Your task is to repeat exactly the lines below between the line holding "# MnN (element-swapped" and the line holding "Aim: see which", inclusive, and only those.

※ ※ ※

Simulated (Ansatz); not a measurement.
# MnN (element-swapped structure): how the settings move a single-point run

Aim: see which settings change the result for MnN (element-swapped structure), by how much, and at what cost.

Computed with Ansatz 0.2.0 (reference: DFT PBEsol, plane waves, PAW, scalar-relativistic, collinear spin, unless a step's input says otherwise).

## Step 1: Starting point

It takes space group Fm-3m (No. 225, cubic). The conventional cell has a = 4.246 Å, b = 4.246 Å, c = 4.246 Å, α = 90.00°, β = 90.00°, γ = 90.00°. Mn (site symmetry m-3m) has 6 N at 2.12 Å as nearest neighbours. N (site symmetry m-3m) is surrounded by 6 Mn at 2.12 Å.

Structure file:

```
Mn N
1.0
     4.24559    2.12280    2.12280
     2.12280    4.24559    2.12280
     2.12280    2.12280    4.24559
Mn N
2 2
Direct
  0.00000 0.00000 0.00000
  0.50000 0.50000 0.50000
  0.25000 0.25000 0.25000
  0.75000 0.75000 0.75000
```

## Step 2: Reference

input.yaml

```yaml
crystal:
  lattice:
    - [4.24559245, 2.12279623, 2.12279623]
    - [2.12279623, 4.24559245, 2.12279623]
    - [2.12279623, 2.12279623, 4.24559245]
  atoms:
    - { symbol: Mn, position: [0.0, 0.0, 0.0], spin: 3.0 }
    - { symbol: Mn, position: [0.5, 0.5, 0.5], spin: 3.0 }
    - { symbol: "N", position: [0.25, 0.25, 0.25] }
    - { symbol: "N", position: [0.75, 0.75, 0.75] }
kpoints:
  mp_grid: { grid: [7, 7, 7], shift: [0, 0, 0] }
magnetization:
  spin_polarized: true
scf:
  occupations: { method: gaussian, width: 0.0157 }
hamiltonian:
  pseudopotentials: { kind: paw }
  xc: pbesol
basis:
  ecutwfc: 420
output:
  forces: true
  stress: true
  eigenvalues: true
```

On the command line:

※ ※ ※

* _Problem solution_
# MnN (element-swapped structure): how the settings move a single-point run

Aim: see which settings change the result for MnN (element-swapped structure), by how much, and at what cost.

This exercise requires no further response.